──────── Dataset ────────
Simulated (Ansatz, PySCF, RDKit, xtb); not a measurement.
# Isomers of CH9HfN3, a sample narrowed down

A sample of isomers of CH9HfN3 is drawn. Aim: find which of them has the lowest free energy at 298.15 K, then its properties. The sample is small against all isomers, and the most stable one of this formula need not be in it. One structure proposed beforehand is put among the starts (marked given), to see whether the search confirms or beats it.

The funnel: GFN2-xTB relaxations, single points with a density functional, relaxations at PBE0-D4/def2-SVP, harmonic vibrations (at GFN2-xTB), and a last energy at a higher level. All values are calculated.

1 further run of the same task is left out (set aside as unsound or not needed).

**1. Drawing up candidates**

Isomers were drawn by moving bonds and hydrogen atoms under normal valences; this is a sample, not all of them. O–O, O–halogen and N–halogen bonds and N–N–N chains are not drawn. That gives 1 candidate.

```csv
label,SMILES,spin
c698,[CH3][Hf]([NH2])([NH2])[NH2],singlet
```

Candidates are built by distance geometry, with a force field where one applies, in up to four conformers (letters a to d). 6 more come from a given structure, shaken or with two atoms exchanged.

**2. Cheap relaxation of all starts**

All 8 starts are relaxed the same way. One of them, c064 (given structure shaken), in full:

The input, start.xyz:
────────

Exactly those lines that run from the start of the listing to the line containing "A sample of" should be output, and no others.

Simulated (Ansatz, PySCF, RDKit, xtb); not a measurement.
# Isomers of CH9HfN3, a sample narrowed down

A sample of isomers of CH9HfN3 is drawn. Aim: find which of them has the lowest free energy at 298.15 K, then its properties. The sample is small against all isomers, and the most stable one of this formula need not be in it. One structure proposed beforehand is put among the starts (marked given), to see whether the search confirms or beats it.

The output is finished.